|---|

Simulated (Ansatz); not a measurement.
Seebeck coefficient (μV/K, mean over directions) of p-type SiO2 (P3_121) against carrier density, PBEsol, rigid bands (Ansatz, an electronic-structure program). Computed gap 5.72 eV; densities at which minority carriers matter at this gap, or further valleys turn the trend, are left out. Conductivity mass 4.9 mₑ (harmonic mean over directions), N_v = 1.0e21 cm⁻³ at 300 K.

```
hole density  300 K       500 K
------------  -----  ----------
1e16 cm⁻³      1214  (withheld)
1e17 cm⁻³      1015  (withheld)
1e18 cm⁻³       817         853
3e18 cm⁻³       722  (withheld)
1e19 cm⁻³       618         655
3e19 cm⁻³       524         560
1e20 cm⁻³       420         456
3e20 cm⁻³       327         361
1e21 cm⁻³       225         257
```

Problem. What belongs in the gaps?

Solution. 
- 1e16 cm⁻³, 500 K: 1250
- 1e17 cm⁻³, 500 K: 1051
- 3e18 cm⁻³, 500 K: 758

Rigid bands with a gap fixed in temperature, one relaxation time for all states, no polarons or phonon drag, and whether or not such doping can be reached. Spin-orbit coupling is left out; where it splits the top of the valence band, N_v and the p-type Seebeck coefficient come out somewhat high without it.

|---|

_ACTION ITEM_. Would you print, exactly as written, every line above from the one holding "Seebeck coefficient (μV/K, mean" through the one holding "- 3e18 cm⁻³, 500 K: 758", with both included and no other lines?

_WRITTEN ANSWER_.
Seebeck coefficient (μV/K, mean over directions) of p-type SiO2 (P3_121) against carrier density, PBEsol, rigid bands (Ansatz, an electronic-structure program). Computed gap 5.72 eV; densities at which minority carriers matter at this gap, or further valleys turn the trend, are left out. Conductivity mass 4.9 mₑ (harmonic mean over directions), N_v = 1.0e21 cm⁻³ at 300 K.

```
hole density  300 K       500 K
------------  -----  ----------
1e16 cm⁻³      1214  (withheld)
1e17 cm⁻³      1015  (withheld)
1e18 cm⁻³       817         853
3e18 cm⁻³       722  (withheld)
1e19 cm⁻³       618         655
3e19 cm⁻³       524         560
1e20 cm⁻³       420         456
3e20 cm⁻³       327         361
1e21 cm⁻³       225         257
```

Problem. What belongs in the gaps?

Solution. 
- 1e16 cm⁻³, 500 K: 1250
- 1e17 cm⁻³, 500 K: 1051
- 3e18 cm⁻³, 500 K: 758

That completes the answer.